Records shown:
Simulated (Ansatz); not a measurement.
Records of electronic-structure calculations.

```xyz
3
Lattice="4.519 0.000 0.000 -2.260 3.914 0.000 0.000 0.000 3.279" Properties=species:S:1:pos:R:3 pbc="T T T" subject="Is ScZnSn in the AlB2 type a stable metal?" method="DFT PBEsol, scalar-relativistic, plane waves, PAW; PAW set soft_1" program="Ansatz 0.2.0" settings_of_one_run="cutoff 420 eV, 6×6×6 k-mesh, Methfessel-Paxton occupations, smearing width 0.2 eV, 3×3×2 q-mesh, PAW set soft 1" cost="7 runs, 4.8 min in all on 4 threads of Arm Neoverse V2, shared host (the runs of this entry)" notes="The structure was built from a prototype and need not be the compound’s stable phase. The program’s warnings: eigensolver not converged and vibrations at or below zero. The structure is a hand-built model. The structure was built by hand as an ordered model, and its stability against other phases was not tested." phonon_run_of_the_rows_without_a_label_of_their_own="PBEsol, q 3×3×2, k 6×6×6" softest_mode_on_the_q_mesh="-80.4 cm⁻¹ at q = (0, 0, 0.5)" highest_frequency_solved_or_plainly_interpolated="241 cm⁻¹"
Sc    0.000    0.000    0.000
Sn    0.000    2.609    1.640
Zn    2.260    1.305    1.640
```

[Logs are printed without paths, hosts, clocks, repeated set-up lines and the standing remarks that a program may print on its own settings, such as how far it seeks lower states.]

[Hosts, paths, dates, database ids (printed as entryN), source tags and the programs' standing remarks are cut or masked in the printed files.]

Assignment:
From the entries above, extract only the lines running from the one containing "Records of electronic-structure calculations." through the one containing "[Logs are printed", inclusive.

Expected answer:
Records of electronic-structure calculations.

```xyz
3
Lattice="4.519 0.000 0.000 -2.260 3.914 0.000 0.000 0.000 3.279" Properties=species:S:1:pos:R:3 pbc="T T T" subject="Is ScZnSn in the AlB2 type a stable metal?" method="DFT PBEsol, scalar-relativistic, plane waves, PAW; PAW set soft_1" program="Ansatz 0.2.0" settings_of_one_run="cutoff 420 eV, 6×6×6 k-mesh, Methfessel-Paxton occupations, smearing width 0.2 eV, 3×3×2 q-mesh, PAW set soft 1" cost="7 runs, 4.8 min in all on 4 threads of Arm Neoverse V2, shared host (the runs of this entry)" notes="The structure was built from a prototype and need not be the compound’s stable phase. The program’s warnings: eigensolver not converged and vibrations at or below zero. The structure is a hand-built model. The structure was built by hand as an ordered model, and its stability against other phases was not tested." phonon_run_of_the_rows_without_a_label_of_their_own="PBEsol, q 3×3×2, k 6×6×6" softest_mode_on_the_q_mesh="-80.4 cm⁻¹ at q = (0, 0, 0.5)" highest_frequency_solved_or_plainly_interpolated="241 cm⁻¹"
Sc    0.000    0.000    0.000
Sn    0.000    2.609    1.640
Zn    2.260    1.305    1.640
```

[Logs are printed without paths, hosts, clocks, repeated set-up lines and the standing remarks that a program may print on its own settings, such as how far it seeks lower states.]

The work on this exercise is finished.